• REQUIRED ACTION
All entries are to be repeated exactly as shown below.

┄┄┄┄┄┄┄┄┄┄┄┄┄┄┄┄┄┄┄┄

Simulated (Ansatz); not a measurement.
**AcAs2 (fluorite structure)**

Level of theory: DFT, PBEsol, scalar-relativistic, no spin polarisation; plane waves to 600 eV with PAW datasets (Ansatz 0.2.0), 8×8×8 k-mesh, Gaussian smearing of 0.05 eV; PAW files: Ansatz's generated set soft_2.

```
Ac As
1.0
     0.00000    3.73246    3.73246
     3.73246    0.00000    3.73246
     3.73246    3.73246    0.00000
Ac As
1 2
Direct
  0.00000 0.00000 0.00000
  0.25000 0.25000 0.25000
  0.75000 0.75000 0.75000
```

┄┄┄┄┄┄┄┄┄┄┄┄┄┄┄┄┄┄┄┄

• SOLUTION
Simulated (Ansatz); not a measurement.
**AcAs2 (fluorite structure)**

Level of theory: DFT, PBEsol, scalar-relativistic, no spin polarisation; plane waves to 600 eV with PAW datasets (Ansatz 0.2.0), 8×8×8 k-mesh, Gaussian smearing of 0.05 eV; PAW files: Ansatz's generated set soft_2.

```
Ac As
1.0
     0.00000    3.73246    3.73246
     3.73246    0.00000    3.73246
     3.73246    3.73246    0.00000
Ac As
1 2
Direct
  0.00000 0.00000 0.00000
  0.25000 0.25000 0.25000
  0.75000 0.75000 0.75000
```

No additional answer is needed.